**Provided records**
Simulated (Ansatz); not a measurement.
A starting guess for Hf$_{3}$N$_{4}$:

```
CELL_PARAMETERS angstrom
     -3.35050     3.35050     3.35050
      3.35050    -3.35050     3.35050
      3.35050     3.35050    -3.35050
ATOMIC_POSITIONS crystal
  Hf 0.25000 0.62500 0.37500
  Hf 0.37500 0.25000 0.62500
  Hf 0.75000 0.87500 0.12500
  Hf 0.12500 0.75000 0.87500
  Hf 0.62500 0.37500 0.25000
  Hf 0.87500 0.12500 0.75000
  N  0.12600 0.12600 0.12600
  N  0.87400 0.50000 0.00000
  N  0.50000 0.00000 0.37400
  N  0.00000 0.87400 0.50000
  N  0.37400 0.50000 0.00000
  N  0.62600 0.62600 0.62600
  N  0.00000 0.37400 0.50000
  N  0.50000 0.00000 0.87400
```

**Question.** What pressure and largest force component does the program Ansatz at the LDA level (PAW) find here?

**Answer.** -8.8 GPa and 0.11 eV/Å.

**Exercise**
Retype all of the entries exactly, please.

**Response**
Simulated (Ansatz); not a measurement.
A starting guess for Hf$_{3}$N$_{4}$:

```
CELL_PARAMETERS angstrom
     -3.35050     3.35050     3.35050
      3.35050    -3.35050     3.35050
      3.35050     3.35050    -3.35050
ATOMIC_POSITIONS crystal
  Hf 0.25000 0.62500 0.37500
  Hf 0.37500 0.25000 0.62500
  Hf 0.75000 0.87500 0.12500
  Hf 0.12500 0.75000 0.87500
  Hf 0.62500 0.37500 0.25000
  Hf 0.87500 0.12500 0.75000
  N  0.12600 0.12600 0.12600
  N  0.87400 0.50000 0.00000
  N  0.50000 0.00000 0.37400
  N  0.00000 0.87400 0.50000
  N  0.37400 0.50000 0.00000
  N  0.62600 0.62600 0.62600
  N  0.00000 0.37400 0.50000
  N  0.50000 0.00000 0.87400
```

**Question.** What pressure and largest force component does the program Ansatz at the LDA level (PAW) find here?

**Answer.** -8.8 GPa and 0.11 eV/Å.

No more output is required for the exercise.